# # # # # # #

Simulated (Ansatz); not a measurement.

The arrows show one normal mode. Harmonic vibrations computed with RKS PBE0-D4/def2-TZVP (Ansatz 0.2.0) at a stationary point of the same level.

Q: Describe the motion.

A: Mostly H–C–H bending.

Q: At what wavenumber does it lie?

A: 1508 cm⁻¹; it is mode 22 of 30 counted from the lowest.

# # # # # # #

» Brief:
A verbatim copy of every entry is needed.

» Written solution:
Simulated (Ansatz); not a measurement.

The arrows show one normal mode. Harmonic vibrations computed with RKS PBE0-D4/def2-TZVP (Ansatz 0.2.0) at a stationary point of the same level.

Q: Describe the motion.

A: Mostly H–C–H bending.

Q: At what wavenumber does it lie?

A: 1508 cm⁻¹; it is mode 22 of 30 counted from the lowest.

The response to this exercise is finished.